↓

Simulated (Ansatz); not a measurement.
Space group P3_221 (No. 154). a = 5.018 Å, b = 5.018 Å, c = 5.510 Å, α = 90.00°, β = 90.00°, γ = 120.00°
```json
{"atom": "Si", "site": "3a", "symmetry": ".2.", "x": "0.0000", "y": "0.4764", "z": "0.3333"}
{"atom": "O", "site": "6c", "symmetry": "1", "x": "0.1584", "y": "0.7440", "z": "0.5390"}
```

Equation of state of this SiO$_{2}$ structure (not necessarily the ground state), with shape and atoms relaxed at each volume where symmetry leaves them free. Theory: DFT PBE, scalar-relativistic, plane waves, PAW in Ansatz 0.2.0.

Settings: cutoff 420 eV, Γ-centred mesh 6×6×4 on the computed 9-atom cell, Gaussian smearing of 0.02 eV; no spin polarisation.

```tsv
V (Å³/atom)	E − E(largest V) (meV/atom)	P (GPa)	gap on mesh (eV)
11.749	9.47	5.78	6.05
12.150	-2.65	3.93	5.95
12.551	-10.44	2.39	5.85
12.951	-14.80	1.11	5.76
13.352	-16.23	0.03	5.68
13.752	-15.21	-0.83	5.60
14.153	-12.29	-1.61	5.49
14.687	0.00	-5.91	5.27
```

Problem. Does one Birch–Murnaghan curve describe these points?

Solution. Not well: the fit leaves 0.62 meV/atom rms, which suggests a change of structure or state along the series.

↑

(Action item): Write out the complete set of records exactly as given.

(Answer section):
Simulated (Ansatz); not a measurement.
Space group P3_221 (No. 154). a = 5.018 Å, b = 5.018 Å, c = 5.510 Å, α = 90.00°, β = 90.00°, γ = 120.00°
```json
{"atom": "Si", "site": "3a", "symmetry": ".2.", "x": "0.0000", "y": "0.4764", "z": "0.3333"}
{"atom": "O", "site": "6c", "symmetry": "1", "x": "0.1584", "y": "0.7440", "z": "0.5390"}
```

Equation of state of this SiO$_{2}$ structure (not necessarily the ground state), with shape and atoms relaxed at each volume where symmetry leaves them free. Theory: DFT PBE, scalar-relativistic, plane waves, PAW in Ansatz 0.2.0.

Settings: cutoff 420 eV, Γ-centred mesh 6×6×4 on the computed 9-atom cell, Gaussian smearing of 0.02 eV; no spin polarisation.

```tsv
V (Å³/atom)	E − E(largest V) (meV/atom)	P (GPa)	gap on mesh (eV)
11.749	9.47	5.78	6.05
12.150	-2.65	3.93	5.95
12.551	-10.44	2.39	5.85
12.951	-14.80	1.11	5.76
13.352	-16.23	0.03	5.68
13.752	-15.21	-0.83	5.60
14.153	-12.29	-1.61	5.49
14.687	0.00	-5.91	5.27
```

Problem. Does one Birch–Murnaghan curve describe these points?

Solution. Not well: the fit leaves 0.62 meV/atom rms, which suggests a change of structure or state along the series.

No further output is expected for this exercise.